Begin with the first line of the entries below and reproduce each line exactly, ending with the line that holds "Change from the".

* Source data *
===============
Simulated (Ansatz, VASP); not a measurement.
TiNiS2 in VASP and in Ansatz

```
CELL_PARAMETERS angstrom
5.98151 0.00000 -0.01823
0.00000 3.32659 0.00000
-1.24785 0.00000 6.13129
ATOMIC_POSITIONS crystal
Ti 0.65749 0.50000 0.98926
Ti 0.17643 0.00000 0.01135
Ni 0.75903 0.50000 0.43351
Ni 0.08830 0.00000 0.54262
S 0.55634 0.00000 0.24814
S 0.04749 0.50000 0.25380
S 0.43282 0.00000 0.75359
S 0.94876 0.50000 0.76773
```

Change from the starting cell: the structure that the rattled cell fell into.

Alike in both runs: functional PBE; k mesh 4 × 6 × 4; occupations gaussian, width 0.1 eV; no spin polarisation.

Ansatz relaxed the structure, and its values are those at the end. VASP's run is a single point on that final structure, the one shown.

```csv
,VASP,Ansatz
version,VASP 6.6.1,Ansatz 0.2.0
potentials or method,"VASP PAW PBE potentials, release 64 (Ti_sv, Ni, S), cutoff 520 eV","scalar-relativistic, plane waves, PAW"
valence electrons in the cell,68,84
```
===============

* Expected answer *
Simulated (Ansatz, VASP); not a measurement.
TiNiS2 in VASP and in Ansatz

```
CELL_PARAMETERS angstrom
5.98151 0.00000 -0.01823
0.00000 3.32659 0.00000
-1.24785 0.00000 6.13129
ATOMIC_POSITIONS crystal
Ti 0.65749 0.50000 0.98926
Ti 0.17643 0.00000 0.01135
Ni 0.75903 0.50000 0.43351
Ni 0.08830 0.00000 0.54262
S 0.55634 0.00000 0.24814
S 0.04749 0.50000 0.25380
S 0.43282 0.00000 0.75359
S 0.94876 0.50000 0.76773
```

Change from the starting cell: the structure that the rattled cell fell into.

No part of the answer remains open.